= Activity =
Beginning with the opening line, set down each line of the material below exactly, stopping once the line with "What does the change do to HOMO and LUMO?" is done.

[Information given Boundary: Start]

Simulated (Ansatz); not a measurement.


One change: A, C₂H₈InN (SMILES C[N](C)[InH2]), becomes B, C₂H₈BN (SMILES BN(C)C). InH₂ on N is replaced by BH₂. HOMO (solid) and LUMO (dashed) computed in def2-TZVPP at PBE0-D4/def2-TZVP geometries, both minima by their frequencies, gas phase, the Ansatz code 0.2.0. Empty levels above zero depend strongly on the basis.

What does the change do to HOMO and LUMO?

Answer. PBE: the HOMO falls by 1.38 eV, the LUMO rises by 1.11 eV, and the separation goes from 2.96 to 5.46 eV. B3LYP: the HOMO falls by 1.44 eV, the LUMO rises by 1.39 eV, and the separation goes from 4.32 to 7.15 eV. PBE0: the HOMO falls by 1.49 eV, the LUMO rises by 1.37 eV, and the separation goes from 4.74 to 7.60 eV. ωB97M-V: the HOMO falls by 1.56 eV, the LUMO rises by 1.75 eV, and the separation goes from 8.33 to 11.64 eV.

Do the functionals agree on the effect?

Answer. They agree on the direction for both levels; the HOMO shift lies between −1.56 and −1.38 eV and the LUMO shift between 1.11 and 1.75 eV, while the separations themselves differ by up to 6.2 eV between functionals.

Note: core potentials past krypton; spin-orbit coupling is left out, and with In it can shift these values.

[Information given Boundary: End]

= Written response =
Simulated (Ansatz); not a measurement.


One change: A, C₂H₈InN (SMILES C[N](C)[InH2]), becomes B, C₂H₈BN (SMILES BN(C)C). InH₂ on N is replaced by BH₂. HOMO (solid) and LUMO (dashed) computed in def2-TZVPP at PBE0-D4/def2-TZVP geometries, both minima by their frequencies, gas phase, the Ansatz code 0.2.0. Empty levels above zero depend strongly on the basis.

What does the change do to HOMO and LUMO?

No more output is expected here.